WORK TASK:
Transcribe the records that follow, preserving every word.

**** SUPPLIED RECORDS ****

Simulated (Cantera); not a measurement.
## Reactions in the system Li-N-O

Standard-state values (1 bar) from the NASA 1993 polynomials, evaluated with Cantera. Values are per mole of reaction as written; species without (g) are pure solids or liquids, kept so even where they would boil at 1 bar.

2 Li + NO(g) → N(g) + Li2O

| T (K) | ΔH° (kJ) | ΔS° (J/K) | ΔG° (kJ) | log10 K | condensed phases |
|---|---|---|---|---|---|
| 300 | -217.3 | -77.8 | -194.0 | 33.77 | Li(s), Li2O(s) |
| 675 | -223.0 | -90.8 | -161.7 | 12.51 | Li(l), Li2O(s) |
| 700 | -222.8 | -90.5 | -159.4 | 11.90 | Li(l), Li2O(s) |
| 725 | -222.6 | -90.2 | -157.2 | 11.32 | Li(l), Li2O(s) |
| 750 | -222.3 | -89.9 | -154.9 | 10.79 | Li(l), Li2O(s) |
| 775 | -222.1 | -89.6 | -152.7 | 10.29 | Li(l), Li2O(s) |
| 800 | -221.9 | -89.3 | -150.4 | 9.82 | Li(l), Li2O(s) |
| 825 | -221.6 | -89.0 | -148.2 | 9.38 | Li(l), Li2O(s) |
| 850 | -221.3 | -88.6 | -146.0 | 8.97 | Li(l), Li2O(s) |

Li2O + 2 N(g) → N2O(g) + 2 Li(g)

****

TASK ANSWER:
Simulated (Cantera); not a measurement.
## Reactions in the system Li-N-O

Standard-state values (1 bar) from the NASA 1993 polynomials, evaluated with Cantera. Values are per mole of reaction as written; species without (g) are pure solids or liquids, kept so even where they would boil at 1 bar.

2 Li + NO(g) → N(g) + Li2O

| T (K) | ΔH° (kJ) | ΔS° (J/K) | ΔG° (kJ) | log10 K | condensed phases |
|---|---|---|---|---|---|
| 300 | -217.3 | -77.8 | -194.0 | 33.77 | Li(s), Li2O(s) |
| 675 | -223.0 | -90.8 | -161.7 | 12.51 | Li(l), Li2O(s) |
| 700 | -222.8 | -90.5 | -159.4 | 11.90 | Li(l), Li2O(s) |
| 725 | -222.6 | -90.2 | -157.2 | 11.32 | Li(l), Li2O(s) |
| 750 | -222.3 | -89.9 | -154.9 | 10.79 | Li(l), Li2O(s) |
| 775 | -222.1 | -89.6 | -152.7 | 10.29 | Li(l), Li2O(s) |
| 800 | -221.9 | -89.3 | -150.4 | 9.82 | Li(l), Li2O(s) |
| 825 | -221.6 | -89.0 | -148.2 | 9.38 | Li(l), Li2O(s) |
| 850 | -221.3 | -88.6 | -146.0 | 8.97 | Li(l), Li2O(s) |

Li2O + 2 N(g) → N2O(g) + 2 Li(g)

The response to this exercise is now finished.